■ Work instruction: Using the data below, return the stretch from the line that contains "## Step 2: Single point, r2SCAN" through the line that contains "Potentials or basis: VASP", both included, exactly as it stands and nothing beyond it.

■ Data under study:
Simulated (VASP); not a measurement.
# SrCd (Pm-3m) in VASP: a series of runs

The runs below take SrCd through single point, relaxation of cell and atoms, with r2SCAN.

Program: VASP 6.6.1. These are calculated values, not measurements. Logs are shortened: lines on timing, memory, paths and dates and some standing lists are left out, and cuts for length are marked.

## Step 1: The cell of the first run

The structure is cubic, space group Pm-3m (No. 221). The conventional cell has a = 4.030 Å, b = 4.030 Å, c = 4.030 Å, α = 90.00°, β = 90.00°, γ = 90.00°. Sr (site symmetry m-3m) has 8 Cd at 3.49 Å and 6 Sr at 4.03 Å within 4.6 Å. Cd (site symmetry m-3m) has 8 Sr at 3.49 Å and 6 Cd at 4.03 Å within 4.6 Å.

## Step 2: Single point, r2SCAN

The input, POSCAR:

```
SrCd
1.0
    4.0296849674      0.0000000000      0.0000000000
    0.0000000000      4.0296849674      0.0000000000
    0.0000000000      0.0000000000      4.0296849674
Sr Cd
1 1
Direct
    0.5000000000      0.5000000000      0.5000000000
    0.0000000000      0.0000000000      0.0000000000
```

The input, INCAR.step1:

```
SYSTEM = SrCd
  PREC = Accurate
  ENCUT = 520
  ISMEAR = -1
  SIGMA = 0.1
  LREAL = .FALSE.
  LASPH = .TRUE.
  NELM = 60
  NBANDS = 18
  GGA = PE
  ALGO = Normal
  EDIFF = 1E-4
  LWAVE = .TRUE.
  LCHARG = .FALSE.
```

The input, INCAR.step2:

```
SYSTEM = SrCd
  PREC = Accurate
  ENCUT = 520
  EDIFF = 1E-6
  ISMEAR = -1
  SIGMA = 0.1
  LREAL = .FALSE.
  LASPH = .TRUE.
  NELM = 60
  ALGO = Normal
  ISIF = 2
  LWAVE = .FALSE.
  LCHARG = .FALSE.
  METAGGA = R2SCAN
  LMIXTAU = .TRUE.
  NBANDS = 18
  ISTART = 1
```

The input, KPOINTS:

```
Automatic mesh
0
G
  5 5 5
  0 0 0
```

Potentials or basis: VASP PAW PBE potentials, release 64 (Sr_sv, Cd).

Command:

■ Response area:
## Step 2: Single point, r2SCAN

The input, POSCAR:

```
SrCd
1.0
    4.0296849674      0.0000000000      0.0000000000
    0.0000000000      4.0296849674      0.0000000000
    0.0000000000      0.0000000000      4.0296849674
Sr Cd
1 1
Direct
    0.5000000000      0.5000000000      0.5000000000
    0.0000000000      0.0000000000      0.0000000000
```

The input, INCAR.step1:

```
SYSTEM = SrCd
  PREC = Accurate
  ENCUT = 520
  ISMEAR = -1
  SIGMA = 0.1
  LREAL = .FALSE.
  LASPH = .TRUE.
  NELM = 60
  NBANDS = 18
  GGA = PE
  ALGO = Normal
  EDIFF = 1E-4
  LWAVE = .TRUE.
  LCHARG = .FALSE.
```

The input, INCAR.step2:

```
SYSTEM = SrCd
  PREC = Accurate
  ENCUT = 520
  EDIFF = 1E-6
  ISMEAR = -1
  SIGMA = 0.1
  LREAL = .FALSE.
  LASPH = .TRUE.
  NELM = 60
  ALGO = Normal
  ISIF = 2
  LWAVE = .FALSE.
  LCHARG = .FALSE.
  METAGGA = R2SCAN
  LMIXTAU = .TRUE.
  NBANDS = 18
  ISTART = 1
```

The input, KPOINTS:

```
Automatic mesh
0
G
  5 5 5
  0 0 0
```

Potentials or basis: VASP PAW PBE potentials, release 64 (Sr_sv, Cd).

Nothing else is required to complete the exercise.